__STUDY MATERIAL__.
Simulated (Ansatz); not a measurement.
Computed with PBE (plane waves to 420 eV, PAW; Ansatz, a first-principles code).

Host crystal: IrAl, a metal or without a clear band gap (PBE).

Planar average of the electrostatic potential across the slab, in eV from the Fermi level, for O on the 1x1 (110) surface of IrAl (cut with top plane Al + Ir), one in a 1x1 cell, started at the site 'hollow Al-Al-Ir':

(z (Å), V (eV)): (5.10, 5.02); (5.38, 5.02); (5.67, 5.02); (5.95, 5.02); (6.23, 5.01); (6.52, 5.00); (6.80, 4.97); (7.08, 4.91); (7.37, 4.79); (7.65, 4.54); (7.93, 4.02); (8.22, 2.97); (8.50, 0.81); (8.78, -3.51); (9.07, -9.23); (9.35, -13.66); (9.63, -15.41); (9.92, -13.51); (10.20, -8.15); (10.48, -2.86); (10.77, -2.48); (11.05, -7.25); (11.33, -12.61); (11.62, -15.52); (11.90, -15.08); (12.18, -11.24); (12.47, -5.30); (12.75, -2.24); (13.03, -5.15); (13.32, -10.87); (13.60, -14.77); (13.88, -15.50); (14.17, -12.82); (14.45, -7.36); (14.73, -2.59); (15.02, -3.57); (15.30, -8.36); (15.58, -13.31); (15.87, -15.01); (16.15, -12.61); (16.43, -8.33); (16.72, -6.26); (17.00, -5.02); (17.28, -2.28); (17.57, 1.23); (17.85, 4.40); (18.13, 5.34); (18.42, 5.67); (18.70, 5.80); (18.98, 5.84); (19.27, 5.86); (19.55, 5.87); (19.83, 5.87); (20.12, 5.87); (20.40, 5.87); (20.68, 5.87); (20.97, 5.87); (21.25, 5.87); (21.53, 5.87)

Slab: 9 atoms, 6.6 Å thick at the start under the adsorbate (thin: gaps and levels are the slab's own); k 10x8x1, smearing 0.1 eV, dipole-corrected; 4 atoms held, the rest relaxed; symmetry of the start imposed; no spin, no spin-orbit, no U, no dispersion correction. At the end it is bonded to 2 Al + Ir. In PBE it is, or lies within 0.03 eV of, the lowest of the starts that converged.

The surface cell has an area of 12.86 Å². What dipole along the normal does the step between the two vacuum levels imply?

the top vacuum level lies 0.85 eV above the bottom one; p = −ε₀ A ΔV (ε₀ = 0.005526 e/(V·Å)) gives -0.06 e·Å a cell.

__WORK INSTRUCTION__. Transcribe the records above from the line holding "Host crystal: IrAl, a" down to the line holding "Planar average of", inclusive, without adding anything.

__TASK RESPONSE__.
Host crystal: IrAl, a metal or without a clear band gap (PBE).

Planar average of the electrostatic potential across the slab, in eV from the Fermi level, for O on the 1x1 (110) surface of IrAl (cut with top plane Al + Ir), one in a 1x1 cell, started at the site 'hollow Al-Al-Ir':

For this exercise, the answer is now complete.